◆ PROVIDED RECORDS ◆
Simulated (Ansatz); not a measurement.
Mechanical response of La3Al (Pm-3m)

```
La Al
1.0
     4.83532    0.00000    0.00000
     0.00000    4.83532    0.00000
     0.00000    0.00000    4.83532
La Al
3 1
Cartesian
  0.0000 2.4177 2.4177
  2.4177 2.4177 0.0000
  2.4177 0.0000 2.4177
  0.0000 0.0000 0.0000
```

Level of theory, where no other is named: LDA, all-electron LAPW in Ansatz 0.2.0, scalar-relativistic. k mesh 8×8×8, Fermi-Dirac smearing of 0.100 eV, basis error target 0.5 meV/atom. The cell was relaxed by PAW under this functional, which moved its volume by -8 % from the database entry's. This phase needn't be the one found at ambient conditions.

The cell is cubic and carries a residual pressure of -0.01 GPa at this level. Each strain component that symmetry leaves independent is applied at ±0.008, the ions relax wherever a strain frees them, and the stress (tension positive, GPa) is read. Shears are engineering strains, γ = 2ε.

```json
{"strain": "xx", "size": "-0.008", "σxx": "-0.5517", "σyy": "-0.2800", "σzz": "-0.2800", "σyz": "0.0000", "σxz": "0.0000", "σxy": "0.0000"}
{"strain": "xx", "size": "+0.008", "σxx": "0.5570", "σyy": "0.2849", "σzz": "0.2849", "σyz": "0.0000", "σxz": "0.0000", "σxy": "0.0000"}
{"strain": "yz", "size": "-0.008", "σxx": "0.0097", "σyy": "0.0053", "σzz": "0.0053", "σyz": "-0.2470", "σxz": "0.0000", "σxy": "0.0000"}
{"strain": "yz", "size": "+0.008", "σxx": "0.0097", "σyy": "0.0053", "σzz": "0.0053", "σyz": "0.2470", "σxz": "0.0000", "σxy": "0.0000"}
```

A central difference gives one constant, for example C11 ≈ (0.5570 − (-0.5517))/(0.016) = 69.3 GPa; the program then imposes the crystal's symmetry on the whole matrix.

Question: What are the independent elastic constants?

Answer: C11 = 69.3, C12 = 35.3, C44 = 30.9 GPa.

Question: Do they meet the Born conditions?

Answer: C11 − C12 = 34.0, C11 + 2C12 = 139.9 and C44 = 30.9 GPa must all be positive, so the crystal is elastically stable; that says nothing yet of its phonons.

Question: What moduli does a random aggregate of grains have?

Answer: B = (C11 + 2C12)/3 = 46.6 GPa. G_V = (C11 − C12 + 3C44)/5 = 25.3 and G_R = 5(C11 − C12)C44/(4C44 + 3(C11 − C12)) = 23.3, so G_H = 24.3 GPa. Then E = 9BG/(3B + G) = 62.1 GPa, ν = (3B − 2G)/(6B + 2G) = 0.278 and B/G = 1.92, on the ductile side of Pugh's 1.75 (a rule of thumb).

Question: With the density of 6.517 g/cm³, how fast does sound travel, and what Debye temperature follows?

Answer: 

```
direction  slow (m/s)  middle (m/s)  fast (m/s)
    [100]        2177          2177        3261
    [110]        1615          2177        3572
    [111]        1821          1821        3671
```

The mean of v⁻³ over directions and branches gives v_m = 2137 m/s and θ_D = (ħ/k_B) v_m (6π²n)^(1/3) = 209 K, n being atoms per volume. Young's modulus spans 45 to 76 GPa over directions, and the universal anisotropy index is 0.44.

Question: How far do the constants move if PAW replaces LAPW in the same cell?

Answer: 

◆ ASSIGNMENT ◆
Please transcribe the data above without changes, from its first line to its "Level of theory, where" line, and leave out anything past that.

◆ RESPONSE BOX ◆
Simulated (Ansatz); not a measurement.
Mechanical response of La3Al (Pm-3m)

```
La Al
1.0
     4.83532    0.00000    0.00000
     0.00000    4.83532    0.00000
     0.00000    0.00000    4.83532
La Al
3 1
Cartesian
  0.0000 2.4177 2.4177
  2.4177 2.4177 0.0000
  2.4177 0.0000 2.4177
  0.0000 0.0000 0.0000
```

Level of theory, where no other is named: LDA, all-electron LAPW in Ansatz 0.2.0, scalar-relativistic. k mesh 8×8×8, Fermi-Dirac smearing of 0.100 eV, basis error target 0.5 meV/atom. The cell was relaxed by PAW under this functional, which moved its volume by -8 % from the database entry's. This phase needn't be the one found at ambient conditions.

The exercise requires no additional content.